Raw data:
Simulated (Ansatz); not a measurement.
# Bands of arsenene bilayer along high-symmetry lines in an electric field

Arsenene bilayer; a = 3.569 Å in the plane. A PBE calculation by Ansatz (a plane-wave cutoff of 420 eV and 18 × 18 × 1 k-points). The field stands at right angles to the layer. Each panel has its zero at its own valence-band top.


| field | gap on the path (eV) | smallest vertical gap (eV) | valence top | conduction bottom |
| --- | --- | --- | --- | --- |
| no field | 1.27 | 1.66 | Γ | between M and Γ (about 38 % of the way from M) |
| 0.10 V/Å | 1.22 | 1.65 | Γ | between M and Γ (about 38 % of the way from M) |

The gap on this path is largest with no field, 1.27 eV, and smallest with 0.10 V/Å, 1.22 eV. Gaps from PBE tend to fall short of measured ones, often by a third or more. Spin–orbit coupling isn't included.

Exercise: From the records above, quote only the lines running from the line with "Arsenene bilayer; a" to the line with "conduction bottom |", both lines included.

Expected answer:
Arsenene bilayer; a = 3.569 Å in the plane. A PBE calculation by Ansatz (a plane-wave cutoff of 420 eV and 18 × 18 × 1 k-points). The field stands at right angles to the layer. Each panel has its zero at its own valence-band top.


| field | gap on the path (eV) | smallest vertical gap (eV) | valence top | conduction bottom |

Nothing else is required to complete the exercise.